Dataset excerpts »
▼

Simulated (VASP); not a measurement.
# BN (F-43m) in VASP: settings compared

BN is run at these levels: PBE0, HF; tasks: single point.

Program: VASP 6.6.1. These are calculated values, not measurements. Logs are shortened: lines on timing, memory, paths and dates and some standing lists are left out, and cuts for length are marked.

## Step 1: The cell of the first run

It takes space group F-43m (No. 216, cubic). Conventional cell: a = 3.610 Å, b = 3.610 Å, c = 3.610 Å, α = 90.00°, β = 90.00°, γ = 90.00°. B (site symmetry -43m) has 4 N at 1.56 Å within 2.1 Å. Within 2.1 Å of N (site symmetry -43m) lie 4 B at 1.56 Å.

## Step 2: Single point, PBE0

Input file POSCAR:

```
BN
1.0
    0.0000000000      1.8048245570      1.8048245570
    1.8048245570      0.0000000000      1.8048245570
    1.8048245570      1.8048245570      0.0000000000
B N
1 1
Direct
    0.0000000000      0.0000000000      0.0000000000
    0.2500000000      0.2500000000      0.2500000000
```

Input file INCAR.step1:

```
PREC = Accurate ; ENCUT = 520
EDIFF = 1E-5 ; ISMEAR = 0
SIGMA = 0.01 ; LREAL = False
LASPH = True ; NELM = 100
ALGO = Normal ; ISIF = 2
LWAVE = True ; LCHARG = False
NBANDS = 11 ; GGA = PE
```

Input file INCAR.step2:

▲

Requirement » Leaving every word in place, output the whole listing above.

Response »
Simulated (VASP); not a measurement.
# BN (F-43m) in VASP: settings compared

BN is run at these levels: PBE0, HF; tasks: single point.

Program: VASP 6.6.1. These are calculated values, not measurements. Logs are shortened: lines on timing, memory, paths and dates and some standing lists are left out, and cuts for length are marked.

## Step 1: The cell of the first run

It takes space group F-43m (No. 216, cubic). Conventional cell: a = 3.610 Å, b = 3.610 Å, c = 3.610 Å, α = 90.00°, β = 90.00°, γ = 90.00°. B (site symmetry -43m) has 4 N at 1.56 Å within 2.1 Å. Within 2.1 Å of N (site symmetry -43m) lie 4 B at 1.56 Å.

## Step 2: Single point, PBE0

Input file POSCAR:

```
BN
1.0
    0.0000000000      1.8048245570      1.8048245570
    1.8048245570      0.0000000000      1.8048245570
    1.8048245570      1.8048245570      0.0000000000
B N
1 1
Direct
    0.0000000000      0.0000000000      0.0000000000
    0.2500000000      0.2500000000      0.2500000000
```

Input file INCAR.step1:

```
PREC = Accurate ; ENCUT = 520
EDIFF = 1E-5 ; ISMEAR = 0
SIGMA = 0.01 ; LREAL = False
LASPH = True ; NELM = 100
ALGO = Normal ; ISIF = 2
LWAVE = True ; LCHARG = False
NBANDS = 11 ; GGA = PE
```

Input file INCAR.step2:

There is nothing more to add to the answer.